■ Work instruction: Your reply should be the following data, copied exactly.

--- Dataset extract Enclosed Below ---
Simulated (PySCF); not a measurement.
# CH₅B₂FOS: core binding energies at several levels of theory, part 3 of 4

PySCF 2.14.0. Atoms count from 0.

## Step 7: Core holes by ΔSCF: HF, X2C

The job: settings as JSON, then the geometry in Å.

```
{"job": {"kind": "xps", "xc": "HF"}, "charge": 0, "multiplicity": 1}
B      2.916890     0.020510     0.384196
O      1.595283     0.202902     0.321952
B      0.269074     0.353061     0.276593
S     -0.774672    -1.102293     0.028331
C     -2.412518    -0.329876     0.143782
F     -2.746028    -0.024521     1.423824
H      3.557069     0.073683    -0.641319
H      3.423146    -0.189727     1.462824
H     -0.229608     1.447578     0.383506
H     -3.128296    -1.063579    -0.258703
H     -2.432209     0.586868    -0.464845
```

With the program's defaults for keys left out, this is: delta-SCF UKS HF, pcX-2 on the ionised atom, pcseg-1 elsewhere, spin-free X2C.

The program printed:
--- End of Enclosed Dataset extract ---

■ Exercise solution:
Simulated (PySCF); not a measurement.
# CH₅B₂FOS: core binding energies at several levels of theory, part 3 of 4

PySCF 2.14.0. Atoms count from 0.

## Step 7: Core holes by ΔSCF: HF, X2C

The job: settings as JSON, then the geometry in Å.

```
{"job": {"kind": "xps", "xc": "HF"}, "charge": 0, "multiplicity": 1}
B      2.916890     0.020510     0.384196
O      1.595283     0.202902     0.321952
B      0.269074     0.353061     0.276593
S     -0.774672    -1.102293     0.028331
C     -2.412518    -0.329876     0.143782
F     -2.746028    -0.024521     1.423824
H      3.557069     0.073683    -0.641319
H      3.423146    -0.189727     1.462824
H     -0.229608     1.447578     0.383506
H     -3.128296    -1.063579    -0.258703
H     -2.432209     0.586868    -0.464845
```

With the program's defaults for keys left out, this is: delta-SCF UKS HF, pcX-2 on the ionised atom, pcseg-1 elsewhere, spin-free X2C.

The program printed:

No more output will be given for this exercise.